Provided records:
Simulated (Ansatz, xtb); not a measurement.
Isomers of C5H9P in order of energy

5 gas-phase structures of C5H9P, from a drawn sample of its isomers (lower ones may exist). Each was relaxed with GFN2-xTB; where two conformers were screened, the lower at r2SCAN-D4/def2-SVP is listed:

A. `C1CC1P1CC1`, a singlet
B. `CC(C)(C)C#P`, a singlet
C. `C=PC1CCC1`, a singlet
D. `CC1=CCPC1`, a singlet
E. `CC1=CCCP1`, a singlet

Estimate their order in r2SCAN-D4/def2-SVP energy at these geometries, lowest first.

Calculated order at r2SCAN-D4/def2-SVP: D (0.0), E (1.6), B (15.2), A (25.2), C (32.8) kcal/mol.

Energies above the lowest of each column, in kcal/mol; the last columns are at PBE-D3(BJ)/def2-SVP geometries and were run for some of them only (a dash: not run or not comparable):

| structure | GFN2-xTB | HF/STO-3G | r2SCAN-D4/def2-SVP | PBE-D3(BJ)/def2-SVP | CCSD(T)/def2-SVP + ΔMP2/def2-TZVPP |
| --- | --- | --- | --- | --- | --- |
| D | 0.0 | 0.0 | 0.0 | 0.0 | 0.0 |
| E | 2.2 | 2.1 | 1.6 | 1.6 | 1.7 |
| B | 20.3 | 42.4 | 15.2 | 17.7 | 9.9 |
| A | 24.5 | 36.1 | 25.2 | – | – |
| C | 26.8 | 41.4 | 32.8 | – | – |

Activity: Transcribe the records exactly as they appear.

Exercise result:
Simulated (Ansatz, xtb); not a measurement.
Isomers of C5H9P in order of energy

5 gas-phase structures of C5H9P, from a drawn sample of its isomers (lower ones may exist). Each was relaxed with GFN2-xTB; where two conformers were screened, the lower at r2SCAN-D4/def2-SVP is listed:

A. `C1CC1P1CC1`, a singlet
B. `CC(C)(C)C#P`, a singlet
C. `C=PC1CCC1`, a singlet
D. `CC1=CCPC1`, a singlet
E. `CC1=CCCP1`, a singlet

Estimate their order in r2SCAN-D4/def2-SVP energy at these geometries, lowest first.

Calculated order at r2SCAN-D4/def2-SVP: D (0.0), E (1.6), B (15.2), A (25.2), C (32.8) kcal/mol.

Energies above the lowest of each column, in kcal/mol; the last columns are at PBE-D3(BJ)/def2-SVP geometries and were run for some of them only (a dash: not run or not comparable):

| structure | GFN2-xTB | HF/STO-3G | r2SCAN-D4/def2-SVP | PBE-D3(BJ)/def2-SVP | CCSD(T)/def2-SVP + ΔMP2/def2-TZVPP |
| --- | --- | --- | --- | --- | --- |
| D | 0.0 | 0.0 | 0.0 | 0.0 | 0.0 |
| E | 2.2 | 2.1 | 1.6 | 1.6 | 1.7 |
| B | 20.3 | 42.4 | 15.2 | 17.7 | 9.9 |
| A | 24.5 | 36.1 | 25.2 | – | – |
| C | 26.8 | 41.4 | 32.8 | – | – |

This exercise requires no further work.